**ACTION ITEM**
Output only the lines from the start of the entries through the line holding "Purpose: to follow". Each line must match the original exactly.

**RECORD SET**
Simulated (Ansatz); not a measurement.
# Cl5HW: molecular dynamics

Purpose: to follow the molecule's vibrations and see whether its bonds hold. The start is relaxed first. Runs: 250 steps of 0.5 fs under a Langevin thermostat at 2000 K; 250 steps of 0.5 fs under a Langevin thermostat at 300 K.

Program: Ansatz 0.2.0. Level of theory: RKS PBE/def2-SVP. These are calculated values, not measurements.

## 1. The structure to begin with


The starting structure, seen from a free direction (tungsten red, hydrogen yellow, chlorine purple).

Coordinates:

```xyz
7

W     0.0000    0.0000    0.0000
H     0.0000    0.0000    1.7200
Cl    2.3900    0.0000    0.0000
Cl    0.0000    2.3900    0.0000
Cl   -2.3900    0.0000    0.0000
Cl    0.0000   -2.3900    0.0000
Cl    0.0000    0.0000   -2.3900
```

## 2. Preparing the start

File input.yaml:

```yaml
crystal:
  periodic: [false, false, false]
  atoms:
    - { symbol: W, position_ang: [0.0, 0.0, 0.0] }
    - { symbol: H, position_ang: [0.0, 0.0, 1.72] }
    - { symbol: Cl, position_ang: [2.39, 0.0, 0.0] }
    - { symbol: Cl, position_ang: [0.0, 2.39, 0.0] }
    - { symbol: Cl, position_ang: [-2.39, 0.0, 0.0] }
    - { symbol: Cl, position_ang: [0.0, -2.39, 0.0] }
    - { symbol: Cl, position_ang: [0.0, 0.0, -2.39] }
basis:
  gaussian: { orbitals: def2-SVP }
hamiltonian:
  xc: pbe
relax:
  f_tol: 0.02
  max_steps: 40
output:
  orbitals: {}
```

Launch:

**RESPONSE**
Simulated (Ansatz); not a measurement.
# Cl5HW: molecular dynamics

Purpose: to follow the molecule's vibrations and see whether its bonds hold. The start is relaxed first. Runs: 250 steps of 0.5 fs under a Langevin thermostat at 2000 K; 250 steps of 0.5 fs under a Langevin thermostat at 300 K.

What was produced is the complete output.